**INFORMATION SHOWN**
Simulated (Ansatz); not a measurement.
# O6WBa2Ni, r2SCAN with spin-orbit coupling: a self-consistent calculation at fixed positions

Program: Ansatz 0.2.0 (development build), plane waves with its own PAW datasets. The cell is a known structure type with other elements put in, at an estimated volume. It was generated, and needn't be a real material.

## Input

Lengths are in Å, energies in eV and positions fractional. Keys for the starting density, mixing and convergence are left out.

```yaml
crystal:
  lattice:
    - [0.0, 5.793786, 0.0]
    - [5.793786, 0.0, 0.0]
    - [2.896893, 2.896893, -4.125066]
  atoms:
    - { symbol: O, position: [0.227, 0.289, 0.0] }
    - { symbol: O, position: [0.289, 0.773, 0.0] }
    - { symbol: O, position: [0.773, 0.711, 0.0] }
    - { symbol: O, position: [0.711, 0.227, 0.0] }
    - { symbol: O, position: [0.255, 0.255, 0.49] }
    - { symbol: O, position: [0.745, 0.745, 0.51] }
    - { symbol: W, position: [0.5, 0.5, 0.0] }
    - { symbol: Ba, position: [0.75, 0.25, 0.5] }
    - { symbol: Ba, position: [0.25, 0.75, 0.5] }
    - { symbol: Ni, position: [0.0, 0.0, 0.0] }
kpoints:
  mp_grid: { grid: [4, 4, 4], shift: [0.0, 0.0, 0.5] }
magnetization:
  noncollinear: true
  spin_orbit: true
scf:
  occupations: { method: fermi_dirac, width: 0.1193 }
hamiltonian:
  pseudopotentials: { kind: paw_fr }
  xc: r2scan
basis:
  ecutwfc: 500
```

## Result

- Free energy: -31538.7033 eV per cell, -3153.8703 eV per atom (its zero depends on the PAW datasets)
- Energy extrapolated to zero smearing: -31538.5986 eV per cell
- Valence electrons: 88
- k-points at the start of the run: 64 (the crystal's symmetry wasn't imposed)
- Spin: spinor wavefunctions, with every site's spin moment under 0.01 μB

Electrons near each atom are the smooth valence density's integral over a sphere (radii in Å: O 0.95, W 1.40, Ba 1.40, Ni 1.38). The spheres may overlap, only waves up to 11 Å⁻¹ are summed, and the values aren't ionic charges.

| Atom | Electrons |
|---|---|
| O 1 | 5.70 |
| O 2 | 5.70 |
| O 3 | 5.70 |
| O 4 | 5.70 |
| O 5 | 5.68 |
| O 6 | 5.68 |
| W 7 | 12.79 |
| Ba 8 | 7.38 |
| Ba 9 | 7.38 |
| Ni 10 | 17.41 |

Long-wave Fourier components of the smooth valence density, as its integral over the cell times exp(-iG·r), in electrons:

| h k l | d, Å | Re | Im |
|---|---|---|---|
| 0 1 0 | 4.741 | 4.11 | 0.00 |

**REQUIREMENT**
Within the material above, output exactly the lines from the one with "- k-points at" through the one with "O 2 | 5.70 |", end lines included, and nothing besides.

**SOLUTION**
- k-points at the start of the run: 64 (the crystal's symmetry wasn't imposed)
- Spin: spinor wavefunctions, with every site's spin moment under 0.01 μB

Electrons near each atom are the smooth valence density's integral over a sphere (radii in Å: O 0.95, W 1.40, Ba 1.40, Ni 1.38). The spheres may overlap, only waves up to 11 Å⁻¹ are summed, and the values aren't ionic charges.

| Atom | Electrons |
|---|---|
| O 1 | 5.70 |
| O 2 | 5.70 |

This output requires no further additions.